·····

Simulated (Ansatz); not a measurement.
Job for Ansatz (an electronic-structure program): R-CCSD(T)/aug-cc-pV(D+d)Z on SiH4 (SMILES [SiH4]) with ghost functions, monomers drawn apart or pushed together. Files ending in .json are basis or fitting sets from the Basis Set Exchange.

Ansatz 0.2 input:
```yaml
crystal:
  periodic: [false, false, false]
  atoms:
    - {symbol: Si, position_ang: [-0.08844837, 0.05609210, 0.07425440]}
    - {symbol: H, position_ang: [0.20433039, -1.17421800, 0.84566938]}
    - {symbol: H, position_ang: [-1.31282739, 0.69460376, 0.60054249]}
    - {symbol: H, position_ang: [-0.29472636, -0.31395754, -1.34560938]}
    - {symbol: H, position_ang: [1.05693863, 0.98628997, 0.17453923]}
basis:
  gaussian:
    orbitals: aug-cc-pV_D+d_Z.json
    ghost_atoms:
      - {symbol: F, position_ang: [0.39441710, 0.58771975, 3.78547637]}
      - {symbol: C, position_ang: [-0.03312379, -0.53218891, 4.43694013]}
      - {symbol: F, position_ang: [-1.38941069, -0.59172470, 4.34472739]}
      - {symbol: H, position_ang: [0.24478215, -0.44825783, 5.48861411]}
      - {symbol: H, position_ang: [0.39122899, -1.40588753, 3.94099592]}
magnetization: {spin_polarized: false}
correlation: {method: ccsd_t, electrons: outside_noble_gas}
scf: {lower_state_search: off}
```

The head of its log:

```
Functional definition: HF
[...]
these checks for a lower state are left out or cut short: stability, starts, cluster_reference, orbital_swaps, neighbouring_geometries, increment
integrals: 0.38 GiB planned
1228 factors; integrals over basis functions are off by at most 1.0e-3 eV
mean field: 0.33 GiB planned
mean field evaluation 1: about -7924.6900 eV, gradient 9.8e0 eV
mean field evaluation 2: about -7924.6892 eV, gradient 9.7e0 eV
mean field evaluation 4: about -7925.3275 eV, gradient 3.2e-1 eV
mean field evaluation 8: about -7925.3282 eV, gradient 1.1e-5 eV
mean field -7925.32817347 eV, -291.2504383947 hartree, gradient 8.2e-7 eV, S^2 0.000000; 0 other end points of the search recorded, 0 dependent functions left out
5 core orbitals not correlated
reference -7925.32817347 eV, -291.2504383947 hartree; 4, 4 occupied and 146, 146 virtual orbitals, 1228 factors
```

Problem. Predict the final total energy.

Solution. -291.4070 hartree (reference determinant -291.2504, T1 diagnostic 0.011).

·····

> Assignment
Copy range, inclusive: the line holding "The head of" to the line holding "Problem. Predict the final total energy.". Reproduce exactly those lines of the records above and no others.

> Task answer
The head of its log:

```
Functional definition: HF
[...]
these checks for a lower state are left out or cut short: stability, starts, cluster_reference, orbital_swaps, neighbouring_geometries, increment
integrals: 0.38 GiB planned
1228 factors; integrals over basis functions are off by at most 1.0e-3 eV
mean field: 0.33 GiB planned
mean field evaluation 1: about -7924.6900 eV, gradient 9.8e0 eV
mean field evaluation 2: about -7924.6892 eV, gradient 9.7e0 eV
mean field evaluation 4: about -7925.3275 eV, gradient 3.2e-1 eV
mean field evaluation 8: about -7925.3282 eV, gradient 1.1e-5 eV
mean field -7925.32817347 eV, -291.2504383947 hartree, gradient 8.2e-7 eV, S^2 0.000000; 0 other end points of the search recorded, 0 dependent functions left out
5 core orbitals not correlated
reference -7925.32817347 eV, -291.2504383947 hartree; 4, 4 occupied and 146, 146 virtual orbitals, 1228 factors
```

Problem. Predict the final total energy.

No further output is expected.